Stored data Block Start

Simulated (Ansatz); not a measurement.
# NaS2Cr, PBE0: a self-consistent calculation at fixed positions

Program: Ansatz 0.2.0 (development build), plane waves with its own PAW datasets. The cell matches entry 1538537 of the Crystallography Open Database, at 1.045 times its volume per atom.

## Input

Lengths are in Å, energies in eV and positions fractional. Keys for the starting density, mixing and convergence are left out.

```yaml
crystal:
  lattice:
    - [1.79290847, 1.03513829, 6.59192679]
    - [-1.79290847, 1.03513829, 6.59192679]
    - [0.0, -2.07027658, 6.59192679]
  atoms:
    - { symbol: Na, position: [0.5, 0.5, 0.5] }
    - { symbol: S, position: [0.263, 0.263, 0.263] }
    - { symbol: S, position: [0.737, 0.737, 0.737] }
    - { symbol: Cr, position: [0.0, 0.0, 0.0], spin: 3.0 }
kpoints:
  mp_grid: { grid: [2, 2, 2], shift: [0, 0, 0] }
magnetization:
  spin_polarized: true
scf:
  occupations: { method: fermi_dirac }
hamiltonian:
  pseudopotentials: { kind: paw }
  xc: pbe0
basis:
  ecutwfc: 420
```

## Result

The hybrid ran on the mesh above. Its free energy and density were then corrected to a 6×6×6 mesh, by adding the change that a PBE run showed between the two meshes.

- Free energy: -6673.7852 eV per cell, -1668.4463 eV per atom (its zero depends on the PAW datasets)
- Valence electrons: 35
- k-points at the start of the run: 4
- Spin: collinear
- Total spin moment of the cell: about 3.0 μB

Stored data Block End

■ **Required action**:
In the listing above, find the line containing "- Free energy: -6673.7852" and the line containing "- Spin: collinear", then retype both and every line between them exactly, with nothing else.

■ **Solution**:
- Free energy: -6673.7852 eV per cell, -1668.4463 eV per atom (its zero depends on the PAW datasets)
- Valence electrons: 35
- k-points at the start of the run: 4
- Spin: collinear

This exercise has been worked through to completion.